Brief: Nothing in the data should be left out or altered when it is retyped.

Data to examine:
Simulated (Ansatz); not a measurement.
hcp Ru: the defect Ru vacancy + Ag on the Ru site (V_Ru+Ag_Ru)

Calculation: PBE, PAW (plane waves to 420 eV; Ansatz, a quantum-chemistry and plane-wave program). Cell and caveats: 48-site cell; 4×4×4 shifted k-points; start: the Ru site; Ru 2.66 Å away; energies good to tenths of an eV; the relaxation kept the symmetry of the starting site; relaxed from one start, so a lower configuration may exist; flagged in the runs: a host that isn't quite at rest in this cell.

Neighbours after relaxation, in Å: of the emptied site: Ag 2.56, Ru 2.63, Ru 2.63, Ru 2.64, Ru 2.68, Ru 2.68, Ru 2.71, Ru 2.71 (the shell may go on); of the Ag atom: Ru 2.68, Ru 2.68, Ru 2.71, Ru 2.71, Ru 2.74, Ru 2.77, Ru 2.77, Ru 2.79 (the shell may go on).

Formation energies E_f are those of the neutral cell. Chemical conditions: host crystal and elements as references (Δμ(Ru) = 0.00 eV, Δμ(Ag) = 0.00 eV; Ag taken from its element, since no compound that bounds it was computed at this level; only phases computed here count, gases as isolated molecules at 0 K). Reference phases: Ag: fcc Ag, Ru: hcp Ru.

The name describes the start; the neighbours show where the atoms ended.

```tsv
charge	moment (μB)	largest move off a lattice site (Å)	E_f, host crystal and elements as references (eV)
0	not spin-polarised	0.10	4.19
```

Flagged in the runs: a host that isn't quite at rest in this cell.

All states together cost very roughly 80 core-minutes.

Your response:
Simulated (Ansatz); not a measurement.
hcp Ru: the defect Ru vacancy + Ag on the Ru site (V_Ru+Ag_Ru)

Calculation: PBE, PAW (plane waves to 420 eV; Ansatz, a quantum-chemistry and plane-wave program). Cell and caveats: 48-site cell; 4×4×4 shifted k-points; start: the Ru site; Ru 2.66 Å away; energies good to tenths of an eV; the relaxation kept the symmetry of the starting site; relaxed from one start, so a lower configuration may exist; flagged in the runs: a host that isn't quite at rest in this cell.

Neighbours after relaxation, in Å: of the emptied site: Ag 2.56, Ru 2.63, Ru 2.63, Ru 2.64, Ru 2.68, Ru 2.68, Ru 2.71, Ru 2.71 (the shell may go on); of the Ag atom: Ru 2.68, Ru 2.68, Ru 2.71, Ru 2.71, Ru 2.74, Ru 2.77, Ru 2.77, Ru 2.79 (the shell may go on).

Formation energies E_f are those of the neutral cell. Chemical conditions: host crystal and elements as references (Δμ(Ru) = 0.00 eV, Δμ(Ag) = 0.00 eV; Ag taken from its element, since no compound that bounds it was computed at this level; only phases computed here count, gases as isolated molecules at 0 K). Reference phases: Ag: fcc Ag, Ru: hcp Ru.

The name describes the start; the neighbours show where the atoms ended.

```tsv
charge	moment (μB)	largest move off a lattice site (Å)	E_f, host crystal and elements as references (eV)
0	not spin-polarised	0.10	4.19
```

Flagged in the runs: a host that isn't quite at rest in this cell.

All states together cost very roughly 80 core-minutes.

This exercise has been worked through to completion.